◆ **DATA SHOWN**:
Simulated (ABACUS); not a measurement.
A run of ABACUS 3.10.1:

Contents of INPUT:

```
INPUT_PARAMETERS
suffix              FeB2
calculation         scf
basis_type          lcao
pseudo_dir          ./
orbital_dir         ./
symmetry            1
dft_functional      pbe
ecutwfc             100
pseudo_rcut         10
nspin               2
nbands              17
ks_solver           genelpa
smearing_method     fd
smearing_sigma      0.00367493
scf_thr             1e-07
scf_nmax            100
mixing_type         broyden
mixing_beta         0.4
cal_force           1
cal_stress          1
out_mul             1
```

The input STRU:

◆ **REQUIREMENT**: Output the full listing above word for word.

◆ **TASK ANSWER**:
Simulated (ABACUS); not a measurement.
A run of ABACUS 3.10.1:

Contents of INPUT:

```
INPUT_PARAMETERS
suffix              FeB2
calculation         scf
basis_type          lcao
pseudo_dir          ./
orbital_dir         ./
symmetry            1
dft_functional      pbe
ecutwfc             100
pseudo_rcut         10
nspin               2
nbands              17
ks_solver           genelpa
smearing_method     fd
smearing_sigma      0.00367493
scf_thr             1e-07
scf_nmax            100
mixing_type         broyden
mixing_beta         0.4
cal_force           1
cal_stress          1
out_mul             1
```

The input STRU:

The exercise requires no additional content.